ASSIGNMENT:
Reproduce all of the data exactly as written.

(DATASET EXTRACT)
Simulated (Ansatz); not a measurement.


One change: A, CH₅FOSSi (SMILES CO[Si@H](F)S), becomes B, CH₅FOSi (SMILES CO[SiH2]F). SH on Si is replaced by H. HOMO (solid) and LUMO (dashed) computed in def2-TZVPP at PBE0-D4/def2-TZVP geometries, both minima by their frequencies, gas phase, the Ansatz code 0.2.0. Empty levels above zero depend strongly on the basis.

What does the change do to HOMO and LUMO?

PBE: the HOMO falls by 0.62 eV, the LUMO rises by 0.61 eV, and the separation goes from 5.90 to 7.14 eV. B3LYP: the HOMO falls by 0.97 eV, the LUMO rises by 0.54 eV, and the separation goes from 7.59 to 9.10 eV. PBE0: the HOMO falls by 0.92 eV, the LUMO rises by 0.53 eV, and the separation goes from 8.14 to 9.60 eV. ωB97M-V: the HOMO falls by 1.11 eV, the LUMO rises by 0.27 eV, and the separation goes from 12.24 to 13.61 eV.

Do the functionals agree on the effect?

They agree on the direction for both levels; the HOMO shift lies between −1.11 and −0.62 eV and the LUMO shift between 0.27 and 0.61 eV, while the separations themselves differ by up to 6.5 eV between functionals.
(End DATASET EXTRACT)

EXERCISE OUTPUT:
Simulated (Ansatz); not a measurement.


One change: A, CH₅FOSSi (SMILES CO[Si@H](F)S), becomes B, CH₅FOSi (SMILES CO[SiH2]F). SH on Si is replaced by H. HOMO (solid) and LUMO (dashed) computed in def2-TZVPP at PBE0-D4/def2-TZVP geometries, both minima by their frequencies, gas phase, the Ansatz code 0.2.0. Empty levels above zero depend strongly on the basis.

What does the change do to HOMO and LUMO?

PBE: the HOMO falls by 0.62 eV, the LUMO rises by 0.61 eV, and the separation goes from 5.90 to 7.14 eV. B3LYP: the HOMO falls by 0.97 eV, the LUMO rises by 0.54 eV, and the separation goes from 7.59 to 9.10 eV. PBE0: the HOMO falls by 0.92 eV, the LUMO rises by 0.53 eV, and the separation goes from 8.14 to 9.60 eV. ωB97M-V: the HOMO falls by 1.11 eV, the LUMO rises by 0.27 eV, and the separation goes from 12.24 to 13.61 eV.

Do the functionals agree on the effect?

They agree on the direction for both levels; the HOMO shift lies between −1.11 and −0.62 eV and the LUMO shift between 0.27 and 0.61 eV, while the separations themselves differ by up to 6.5 eV between functionals.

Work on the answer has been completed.